- The data
---+---

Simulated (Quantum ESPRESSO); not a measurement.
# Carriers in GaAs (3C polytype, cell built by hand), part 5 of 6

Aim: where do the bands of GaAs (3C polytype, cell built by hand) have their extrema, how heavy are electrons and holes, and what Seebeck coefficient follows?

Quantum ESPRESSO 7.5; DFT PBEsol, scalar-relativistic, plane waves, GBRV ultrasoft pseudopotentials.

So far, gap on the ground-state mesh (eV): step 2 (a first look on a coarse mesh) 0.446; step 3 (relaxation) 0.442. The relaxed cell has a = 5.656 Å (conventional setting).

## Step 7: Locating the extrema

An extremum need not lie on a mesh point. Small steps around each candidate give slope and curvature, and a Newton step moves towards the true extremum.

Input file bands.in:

---+---

- Work instruction
Of the lines above, output exactly those from the line bearing "Quantum ESPRESSO 7.5;" through the line bearing "So far, gap", inclusive.

- Result
Quantum ESPRESSO 7.5; DFT PBEsol, scalar-relativistic, plane waves, GBRV ultrasoft pseudopotentials.

So far, gap on the ground-state mesh (eV): step 2 (a first look on a coarse mesh) 0.446; step 3 (relaxation) 0.442. The relaxed cell has a = 5.656 Å (conventional setting).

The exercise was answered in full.